+--

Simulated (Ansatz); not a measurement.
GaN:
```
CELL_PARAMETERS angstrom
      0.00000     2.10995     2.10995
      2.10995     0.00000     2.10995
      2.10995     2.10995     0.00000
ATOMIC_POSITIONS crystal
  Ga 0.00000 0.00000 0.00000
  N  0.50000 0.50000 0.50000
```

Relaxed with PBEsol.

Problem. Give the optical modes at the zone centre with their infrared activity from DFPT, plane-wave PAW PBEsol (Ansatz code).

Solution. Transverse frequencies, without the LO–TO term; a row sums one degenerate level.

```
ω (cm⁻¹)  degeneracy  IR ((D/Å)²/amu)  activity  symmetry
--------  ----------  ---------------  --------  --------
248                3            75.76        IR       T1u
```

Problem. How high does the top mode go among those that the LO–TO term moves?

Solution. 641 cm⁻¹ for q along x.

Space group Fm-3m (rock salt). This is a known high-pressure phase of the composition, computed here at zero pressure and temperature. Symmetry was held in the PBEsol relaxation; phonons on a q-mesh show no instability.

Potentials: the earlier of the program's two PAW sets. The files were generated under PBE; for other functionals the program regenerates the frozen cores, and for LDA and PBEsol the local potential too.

+--

- Work task
Quote the listing above from its first line to the line with "Space group Fm-3m", inclusive, and add nothing.

- Solution
Simulated (Ansatz); not a measurement.
GaN:
```
CELL_PARAMETERS angstrom
      0.00000     2.10995     2.10995
      2.10995     0.00000     2.10995
      2.10995     2.10995     0.00000
ATOMIC_POSITIONS crystal
  Ga 0.00000 0.00000 0.00000
  N  0.50000 0.50000 0.50000
```

Relaxed with PBEsol.

Problem. Give the optical modes at the zone centre with their infrared activity from DFPT, plane-wave PAW PBEsol (Ansatz code).

Solution. Transverse frequencies, without the LO–TO term; a row sums one degenerate level.

```
ω (cm⁻¹)  degeneracy  IR ((D/Å)²/amu)  activity  symmetry
--------  ----------  ---------------  --------  --------
248                3            75.76        IR       T1u
```

Problem. How high does the top mode go among those that the LO–TO term moves?

Solution. 641 cm⁻¹ for q along x.

Space group Fm-3m (rock salt). This is a known high-pressure phase of the composition, computed here at zero pressure and temperature. Symmetry was held in the PBEsol relaxation; phonons on a q-mesh show no instability.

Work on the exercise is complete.